== Work item ==
Starting at the line that has "Functional | PBE |" and stopping after the line that has "Wall time 3.8", reproduce the listing below exactly; omit everything else.

== Raw data ==
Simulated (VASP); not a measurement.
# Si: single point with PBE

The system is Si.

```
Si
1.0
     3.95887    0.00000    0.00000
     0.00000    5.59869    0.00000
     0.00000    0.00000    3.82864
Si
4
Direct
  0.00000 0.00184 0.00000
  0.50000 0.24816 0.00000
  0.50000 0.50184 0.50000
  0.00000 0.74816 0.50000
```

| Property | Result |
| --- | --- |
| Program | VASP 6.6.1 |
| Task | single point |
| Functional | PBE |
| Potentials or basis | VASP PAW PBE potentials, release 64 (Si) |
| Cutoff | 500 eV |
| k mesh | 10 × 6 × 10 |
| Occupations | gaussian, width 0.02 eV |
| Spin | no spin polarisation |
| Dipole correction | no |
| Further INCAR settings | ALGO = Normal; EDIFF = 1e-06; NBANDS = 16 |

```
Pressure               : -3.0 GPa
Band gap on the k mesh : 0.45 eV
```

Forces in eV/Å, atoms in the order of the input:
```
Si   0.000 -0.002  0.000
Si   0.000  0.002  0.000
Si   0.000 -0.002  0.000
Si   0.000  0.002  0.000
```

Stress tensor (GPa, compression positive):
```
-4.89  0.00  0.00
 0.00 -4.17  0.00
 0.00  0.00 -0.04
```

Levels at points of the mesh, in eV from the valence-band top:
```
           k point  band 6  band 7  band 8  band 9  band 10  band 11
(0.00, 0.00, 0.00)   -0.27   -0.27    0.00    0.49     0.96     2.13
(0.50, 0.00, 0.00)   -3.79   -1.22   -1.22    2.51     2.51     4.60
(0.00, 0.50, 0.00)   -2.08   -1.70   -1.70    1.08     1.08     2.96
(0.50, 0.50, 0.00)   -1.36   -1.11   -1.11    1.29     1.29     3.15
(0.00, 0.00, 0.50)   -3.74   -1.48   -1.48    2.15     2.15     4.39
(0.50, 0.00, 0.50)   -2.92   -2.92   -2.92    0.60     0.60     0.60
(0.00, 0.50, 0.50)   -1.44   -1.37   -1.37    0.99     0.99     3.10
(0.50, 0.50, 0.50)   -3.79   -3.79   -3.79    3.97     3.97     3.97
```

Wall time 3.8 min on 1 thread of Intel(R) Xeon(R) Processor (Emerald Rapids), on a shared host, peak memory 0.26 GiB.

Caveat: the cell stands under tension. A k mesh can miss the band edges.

== Answer section ==
| Functional | PBE |
| Potentials or basis | VASP PAW PBE potentials, release 64 (Si) |
| Cutoff | 500 eV |
| k mesh | 10 × 6 × 10 |
| Occupations | gaussian, width 0.02 eV |
| Spin | no spin polarisation |
| Dipole correction | no |
| Further INCAR settings | ALGO = Normal; EDIFF = 1e-06; NBANDS = 16 |

```
Pressure               : -3.0 GPa
Band gap on the k mesh : 0.45 eV
```

Forces in eV/Å, atoms in the order of the input:
```
Si   0.000 -0.002  0.000
Si   0.000  0.002  0.000
Si   0.000 -0.002  0.000
Si   0.000  0.002  0.000
```

Stress tensor (GPa, compression positive):
```
-4.89  0.00  0.00
 0.00 -4.17  0.00
 0.00  0.00 -0.04
```

Levels at points of the mesh, in eV from the valence-band top:
```
           k point  band 6  band 7  band 8  band 9  band 10  band 11
(0.00, 0.00, 0.00)   -0.27   -0.27    0.00    0.49     0.96     2.13
(0.50, 0.00, 0.00)   -3.79   -1.22   -1.22    2.51     2.51     4.60
(0.00, 0.50, 0.00)   -2.08   -1.70   -1.70    1.08     1.08     2.96
(0.50, 0.50, 0.00)   -1.36   -1.11   -1.11    1.29     1.29     3.15
(0.00, 0.00, 0.50)   -3.74   -1.48   -1.48    2.15     2.15     4.39
(0.50, 0.00, 0.50)   -2.92   -2.92   -2.92    0.60     0.60     0.60
(0.00, 0.50, 0.50)   -1.44   -1.37   -1.37    0.99     0.99     3.10
(0.50, 0.50, 0.50)   -3.79   -3.79   -3.79    3.97     3.97     3.97
```

Wall time 3.8 min on 1 thread of Intel(R) Xeon(R) Processor (Emerald Rapids), on a shared host, peak memory 0.26 GiB.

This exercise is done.